* Task item:
Copy out, word for word, the lines from the start of the data below through the line containing "Settings: mode = pw;", and no others.

START Stored data
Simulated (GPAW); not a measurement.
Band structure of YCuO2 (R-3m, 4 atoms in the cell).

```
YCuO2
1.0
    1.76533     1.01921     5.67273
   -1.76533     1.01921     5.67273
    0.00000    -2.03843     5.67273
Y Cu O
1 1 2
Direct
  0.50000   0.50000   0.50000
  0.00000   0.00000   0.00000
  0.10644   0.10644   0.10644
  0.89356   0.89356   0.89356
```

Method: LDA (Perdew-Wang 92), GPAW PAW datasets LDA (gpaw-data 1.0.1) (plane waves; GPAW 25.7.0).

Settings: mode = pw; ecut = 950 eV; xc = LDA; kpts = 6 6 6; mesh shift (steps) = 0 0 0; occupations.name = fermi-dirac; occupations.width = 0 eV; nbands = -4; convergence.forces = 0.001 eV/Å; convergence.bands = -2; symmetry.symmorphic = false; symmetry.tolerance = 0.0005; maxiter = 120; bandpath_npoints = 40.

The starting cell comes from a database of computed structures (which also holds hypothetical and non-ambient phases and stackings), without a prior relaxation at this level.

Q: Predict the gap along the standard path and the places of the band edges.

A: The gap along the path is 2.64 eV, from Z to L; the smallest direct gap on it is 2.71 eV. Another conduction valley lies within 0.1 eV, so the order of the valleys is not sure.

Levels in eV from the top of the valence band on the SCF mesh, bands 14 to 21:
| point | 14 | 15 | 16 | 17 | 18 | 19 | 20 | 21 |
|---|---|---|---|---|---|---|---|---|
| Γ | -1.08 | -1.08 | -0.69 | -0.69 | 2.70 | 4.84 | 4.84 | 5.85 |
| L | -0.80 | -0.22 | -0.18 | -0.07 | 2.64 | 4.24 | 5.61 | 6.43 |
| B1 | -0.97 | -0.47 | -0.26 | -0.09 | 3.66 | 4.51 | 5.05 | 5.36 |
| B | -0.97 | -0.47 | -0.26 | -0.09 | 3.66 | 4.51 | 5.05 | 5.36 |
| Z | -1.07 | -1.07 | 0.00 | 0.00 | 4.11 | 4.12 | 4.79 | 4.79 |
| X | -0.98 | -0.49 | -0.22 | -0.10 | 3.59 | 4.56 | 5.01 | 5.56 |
END Stored data

* Exercise result:
Simulated (GPAW); not a measurement.
Band structure of YCuO2 (R-3m, 4 atoms in the cell).

```
YCuO2
1.0
    1.76533     1.01921     5.67273
   -1.76533     1.01921     5.67273
    0.00000    -2.03843     5.67273
Y Cu O
1 1 2
Direct
  0.50000   0.50000   0.50000
  0.00000   0.00000   0.00000
  0.10644   0.10644   0.10644
  0.89356   0.89356   0.89356
```

Method: LDA (Perdew-Wang 92), GPAW PAW datasets LDA (gpaw-data 1.0.1) (plane waves; GPAW 25.7.0).

Settings: mode = pw; ecut = 950 eV; xc = LDA; kpts = 6 6 6; mesh shift (steps) = 0 0 0; occupations.name = fermi-dirac; occupations.width = 0 eV; nbands = -4; convergence.forces = 0.001 eV/Å; convergence.bands = -2; symmetry.symmorphic = false; symmetry.tolerance = 0.0005; maxiter = 120; bandpath_npoints = 40.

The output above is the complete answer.